(Activity)
The expected answer holds every line from the first line of the data below through the line containing "correction | no |", exactly as written, and no other line.

(Dataset entries)
★ ★ ★

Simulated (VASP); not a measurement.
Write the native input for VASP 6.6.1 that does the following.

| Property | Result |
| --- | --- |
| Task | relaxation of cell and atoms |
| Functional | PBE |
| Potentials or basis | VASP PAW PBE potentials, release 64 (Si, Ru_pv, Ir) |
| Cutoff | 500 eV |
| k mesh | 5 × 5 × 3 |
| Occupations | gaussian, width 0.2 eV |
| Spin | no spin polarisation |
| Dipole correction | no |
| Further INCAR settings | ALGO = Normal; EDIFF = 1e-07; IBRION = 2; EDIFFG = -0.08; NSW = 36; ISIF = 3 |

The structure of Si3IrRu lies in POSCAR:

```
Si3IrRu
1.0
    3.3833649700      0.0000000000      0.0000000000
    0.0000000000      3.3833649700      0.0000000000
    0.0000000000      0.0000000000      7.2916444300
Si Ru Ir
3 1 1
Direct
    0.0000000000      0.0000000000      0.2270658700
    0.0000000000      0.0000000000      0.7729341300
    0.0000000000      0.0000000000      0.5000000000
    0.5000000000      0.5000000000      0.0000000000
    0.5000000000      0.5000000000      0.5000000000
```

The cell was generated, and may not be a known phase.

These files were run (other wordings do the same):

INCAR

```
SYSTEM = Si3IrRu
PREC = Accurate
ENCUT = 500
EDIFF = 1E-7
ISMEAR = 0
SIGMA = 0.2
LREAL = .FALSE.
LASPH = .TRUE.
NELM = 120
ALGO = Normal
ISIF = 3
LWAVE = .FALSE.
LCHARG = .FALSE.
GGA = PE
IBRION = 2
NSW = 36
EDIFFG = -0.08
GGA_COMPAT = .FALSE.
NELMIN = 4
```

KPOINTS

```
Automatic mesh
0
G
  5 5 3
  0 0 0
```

★ ★ ★

(Task result)
Simulated (VASP); not a measurement.
Write the native input for VASP 6.6.1 that does the following.

| Property | Result |
| --- | --- |
| Task | relaxation of cell and atoms |
| Functional | PBE |
| Potentials or basis | VASP PAW PBE potentials, release 64 (Si, Ru_pv, Ir) |
| Cutoff | 500 eV |
| k mesh | 5 × 5 × 3 |
| Occupations | gaussian, width 0.2 eV |
| Spin | no spin polarisation |
| Dipole correction | no |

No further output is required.